#### [Supplied entries]
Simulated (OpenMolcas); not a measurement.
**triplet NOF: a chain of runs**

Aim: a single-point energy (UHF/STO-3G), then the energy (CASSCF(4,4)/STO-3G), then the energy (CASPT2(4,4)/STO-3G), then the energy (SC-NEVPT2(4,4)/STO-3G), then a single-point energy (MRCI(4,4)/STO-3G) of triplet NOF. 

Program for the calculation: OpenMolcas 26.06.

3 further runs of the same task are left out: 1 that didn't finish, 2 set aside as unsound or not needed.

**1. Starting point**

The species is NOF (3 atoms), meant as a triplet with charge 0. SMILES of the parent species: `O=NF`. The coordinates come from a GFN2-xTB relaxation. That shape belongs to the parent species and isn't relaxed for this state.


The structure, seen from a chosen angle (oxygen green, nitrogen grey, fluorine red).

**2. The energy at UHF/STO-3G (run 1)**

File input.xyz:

#### [Requirement]
All records shown above are to be repeated exactly.

#### [Your solution]
Simulated (OpenMolcas); not a measurement.
**triplet NOF: a chain of runs**

Aim: a single-point energy (UHF/STO-3G), then the energy (CASSCF(4,4)/STO-3G), then the energy (CASPT2(4,4)/STO-3G), then the energy (SC-NEVPT2(4,4)/STO-3G), then a single-point energy (MRCI(4,4)/STO-3G) of triplet NOF. 

Program for the calculation: OpenMolcas 26.06.

3 further runs of the same task are left out: 1 that didn't finish, 2 set aside as unsound or not needed.

**1. Starting point**

The species is NOF (3 atoms), meant as a triplet with charge 0. SMILES of the parent species: `O=NF`. The coordinates come from a GFN2-xTB relaxation. That shape belongs to the parent species and isn't relaxed for this state.


The structure, seen from a chosen angle (oxygen green, nitrogen grey, fluorine red).

**2. The energy at UHF/STO-3G (run 1)**

File input.xyz:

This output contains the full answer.